PROVIDED RECORDS section start

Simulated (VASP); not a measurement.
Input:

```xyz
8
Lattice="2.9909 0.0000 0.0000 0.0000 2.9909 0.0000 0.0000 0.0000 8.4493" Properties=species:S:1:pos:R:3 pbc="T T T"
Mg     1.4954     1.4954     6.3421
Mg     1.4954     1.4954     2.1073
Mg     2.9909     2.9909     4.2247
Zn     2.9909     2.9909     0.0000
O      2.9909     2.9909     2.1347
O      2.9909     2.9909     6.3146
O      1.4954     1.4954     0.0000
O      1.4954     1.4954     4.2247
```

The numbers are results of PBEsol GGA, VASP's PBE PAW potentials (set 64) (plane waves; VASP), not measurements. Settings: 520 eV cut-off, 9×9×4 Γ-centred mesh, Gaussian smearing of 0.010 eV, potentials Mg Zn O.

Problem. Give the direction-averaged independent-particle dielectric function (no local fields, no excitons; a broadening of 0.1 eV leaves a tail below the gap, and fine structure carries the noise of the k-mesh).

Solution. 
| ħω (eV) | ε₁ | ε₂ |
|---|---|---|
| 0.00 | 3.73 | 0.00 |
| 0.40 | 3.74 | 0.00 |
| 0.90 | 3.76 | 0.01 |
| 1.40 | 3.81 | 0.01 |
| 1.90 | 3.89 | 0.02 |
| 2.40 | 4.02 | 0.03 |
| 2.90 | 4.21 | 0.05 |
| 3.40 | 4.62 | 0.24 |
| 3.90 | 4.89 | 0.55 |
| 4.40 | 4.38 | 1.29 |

PROVIDED RECORDS section end

Give an exact copy of all the data shown above.

Simulated (VASP); not a measurement.
Input:

```xyz
8
Lattice="2.9909 0.0000 0.0000 0.0000 2.9909 0.0000 0.0000 0.0000 8.4493" Properties=species:S:1:pos:R:3 pbc="T T T"
Mg     1.4954     1.4954     6.3421
Mg     1.4954     1.4954     2.1073
Mg     2.9909     2.9909     4.2247
Zn     2.9909     2.9909     0.0000
O      2.9909     2.9909     2.1347
O      2.9909     2.9909     6.3146
O      1.4954     1.4954     0.0000
O      1.4954     1.4954     4.2247
```

The numbers are results of PBEsol GGA, VASP's PBE PAW potentials (set 64) (plane waves; VASP), not measurements. Settings: 520 eV cut-off, 9×9×4 Γ-centred mesh, Gaussian smearing of 0.010 eV, potentials Mg Zn O.

Problem. Give the direction-averaged independent-particle dielectric function (no local fields, no excitons; a broadening of 0.1 eV leaves a tail below the gap, and fine structure carries the noise of the k-mesh).

Solution. 
| ħω (eV) | ε₁ | ε₂ |
|---|---|---|
| 0.00 | 3.73 | 0.00 |
| 0.40 | 3.74 | 0.00 |
| 0.90 | 3.76 | 0.01 |
| 1.40 | 3.81 | 0.01 |
| 1.90 | 3.89 | 0.02 |
| 2.40 | 4.02 | 0.03 |
| 2.90 | 4.21 | 0.05 |
| 3.40 | 4.62 | 0.24 |
| 3.90 | 4.89 | 0.55 |
| 4.40 | 4.38 | 1.29 |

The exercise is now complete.